-- Action item --
Among the entries below, find the line with "## Step 1: Starting geometry", then quote it and each following line up to and including the line with "## Step 2: Relaxing", and nothing else.

━━━━━━━━

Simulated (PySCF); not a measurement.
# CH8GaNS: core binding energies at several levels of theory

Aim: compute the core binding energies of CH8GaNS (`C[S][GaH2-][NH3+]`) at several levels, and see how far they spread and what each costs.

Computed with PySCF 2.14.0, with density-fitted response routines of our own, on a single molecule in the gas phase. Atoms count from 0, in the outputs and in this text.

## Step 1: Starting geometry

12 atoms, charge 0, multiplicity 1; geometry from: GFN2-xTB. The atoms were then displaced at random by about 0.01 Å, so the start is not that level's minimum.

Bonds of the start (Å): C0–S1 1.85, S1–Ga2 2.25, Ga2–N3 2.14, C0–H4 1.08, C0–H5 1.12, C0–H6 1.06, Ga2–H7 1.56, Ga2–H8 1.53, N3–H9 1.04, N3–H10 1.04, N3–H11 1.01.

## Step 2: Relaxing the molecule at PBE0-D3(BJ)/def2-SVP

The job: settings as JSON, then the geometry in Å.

━━━━━━━━

-- Written reply --
## Step 1: Starting geometry

12 atoms, charge 0, multiplicity 1; geometry from: GFN2-xTB. The atoms were then displaced at random by about 0.01 Å, so the start is not that level's minimum.

Bonds of the start (Å): C0–S1 1.85, S1–Ga2 2.25, Ga2–N3 2.14, C0–H4 1.08, C0–H5 1.12, C0–H6 1.06, Ga2–H7 1.56, Ga2–H8 1.53, N3–H9 1.04, N3–H10 1.04, N3–H11 1.01.

## Step 2: Relaxing the molecule at PBE0-D3(BJ)/def2-SVP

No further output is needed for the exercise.